§ **TASK ITEM**
Lines from the top of the listing down to the one with "Rb2O (antifluorite): gap", inclusive, are to be copied exactly.

§ **EXTRACTED MATERIAL**
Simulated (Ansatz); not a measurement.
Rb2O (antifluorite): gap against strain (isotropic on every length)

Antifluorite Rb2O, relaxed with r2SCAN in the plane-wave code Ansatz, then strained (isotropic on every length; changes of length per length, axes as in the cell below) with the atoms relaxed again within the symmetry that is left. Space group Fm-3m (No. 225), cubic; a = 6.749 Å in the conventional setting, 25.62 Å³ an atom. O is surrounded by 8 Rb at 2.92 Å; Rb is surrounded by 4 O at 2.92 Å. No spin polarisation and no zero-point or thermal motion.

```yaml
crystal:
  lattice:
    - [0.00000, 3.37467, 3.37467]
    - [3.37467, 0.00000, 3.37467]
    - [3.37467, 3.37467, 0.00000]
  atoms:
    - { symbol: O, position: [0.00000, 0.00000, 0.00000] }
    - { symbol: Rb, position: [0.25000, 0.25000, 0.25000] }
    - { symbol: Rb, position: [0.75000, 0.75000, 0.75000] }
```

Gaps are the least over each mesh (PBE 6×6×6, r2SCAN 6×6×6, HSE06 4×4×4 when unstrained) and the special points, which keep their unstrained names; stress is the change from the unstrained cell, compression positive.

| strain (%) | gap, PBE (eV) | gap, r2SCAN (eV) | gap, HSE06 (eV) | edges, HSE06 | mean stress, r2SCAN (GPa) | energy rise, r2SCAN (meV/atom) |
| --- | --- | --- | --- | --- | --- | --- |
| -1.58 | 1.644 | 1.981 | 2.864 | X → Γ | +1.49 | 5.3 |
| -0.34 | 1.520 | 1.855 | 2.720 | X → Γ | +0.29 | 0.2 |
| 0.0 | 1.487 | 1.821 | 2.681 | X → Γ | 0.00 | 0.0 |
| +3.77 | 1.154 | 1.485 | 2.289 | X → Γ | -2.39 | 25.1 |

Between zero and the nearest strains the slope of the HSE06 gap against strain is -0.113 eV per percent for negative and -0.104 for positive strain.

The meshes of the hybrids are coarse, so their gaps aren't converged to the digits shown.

§ **ANSWER SECTION**
Simulated (Ansatz); not a measurement.
Rb2O (antifluorite): gap against strain (isotropic on every length)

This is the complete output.